START THE DATA

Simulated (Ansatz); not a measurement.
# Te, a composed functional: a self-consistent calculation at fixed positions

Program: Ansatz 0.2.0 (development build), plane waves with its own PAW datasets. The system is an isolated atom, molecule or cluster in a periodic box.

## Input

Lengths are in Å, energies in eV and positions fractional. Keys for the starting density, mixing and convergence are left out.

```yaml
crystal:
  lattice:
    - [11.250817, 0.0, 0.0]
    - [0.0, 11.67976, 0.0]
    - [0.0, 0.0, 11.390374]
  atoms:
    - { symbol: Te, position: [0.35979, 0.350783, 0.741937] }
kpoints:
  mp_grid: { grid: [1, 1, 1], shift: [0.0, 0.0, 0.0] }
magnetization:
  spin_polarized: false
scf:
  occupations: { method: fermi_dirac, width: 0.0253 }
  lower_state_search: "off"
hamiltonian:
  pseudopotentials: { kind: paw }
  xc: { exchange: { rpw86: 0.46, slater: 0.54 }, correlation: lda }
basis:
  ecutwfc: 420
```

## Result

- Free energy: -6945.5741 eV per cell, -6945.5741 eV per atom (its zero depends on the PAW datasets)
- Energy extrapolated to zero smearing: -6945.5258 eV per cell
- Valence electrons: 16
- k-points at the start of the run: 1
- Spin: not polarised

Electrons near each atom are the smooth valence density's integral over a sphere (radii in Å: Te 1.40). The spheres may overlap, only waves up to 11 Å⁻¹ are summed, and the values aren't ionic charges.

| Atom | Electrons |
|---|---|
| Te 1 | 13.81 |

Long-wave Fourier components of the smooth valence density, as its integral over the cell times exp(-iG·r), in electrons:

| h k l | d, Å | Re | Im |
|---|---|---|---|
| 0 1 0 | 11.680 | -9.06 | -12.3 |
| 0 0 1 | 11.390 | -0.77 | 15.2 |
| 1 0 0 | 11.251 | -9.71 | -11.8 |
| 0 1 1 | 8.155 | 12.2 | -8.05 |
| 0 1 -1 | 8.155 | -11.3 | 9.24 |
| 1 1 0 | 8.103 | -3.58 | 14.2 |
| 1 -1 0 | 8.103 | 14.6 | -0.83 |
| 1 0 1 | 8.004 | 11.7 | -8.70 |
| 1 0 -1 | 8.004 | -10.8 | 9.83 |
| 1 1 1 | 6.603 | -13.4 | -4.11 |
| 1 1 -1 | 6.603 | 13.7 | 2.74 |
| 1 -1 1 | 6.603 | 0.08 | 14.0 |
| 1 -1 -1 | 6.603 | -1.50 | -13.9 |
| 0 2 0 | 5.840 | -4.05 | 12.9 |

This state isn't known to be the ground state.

END THE DATA

■ ACTION ITEM: Reproduce only the lines above, starting at the line with "-11.3 | 9.24 |" and ending at the line with "-4.05 | 12.9 |", exactly as written.

■ ANSWER SECTION:
| 0 1 -1 | 8.155 | -11.3 | 9.24 |
| 1 1 0 | 8.103 | -3.58 | 14.2 |
| 1 -1 0 | 8.103 | 14.6 | -0.83 |
| 1 0 1 | 8.004 | 11.7 | -8.70 |
| 1 0 -1 | 8.004 | -10.8 | 9.83 |
| 1 1 1 | 6.603 | -13.4 | -4.11 |
| 1 1 -1 | 6.603 | 13.7 | 2.74 |
| 1 -1 1 | 6.603 | 0.08 | 14.0 |
| 1 -1 -1 | 6.603 | -1.50 | -13.9 |
| 0 2 0 | 5.840 | -4.05 | 12.9 |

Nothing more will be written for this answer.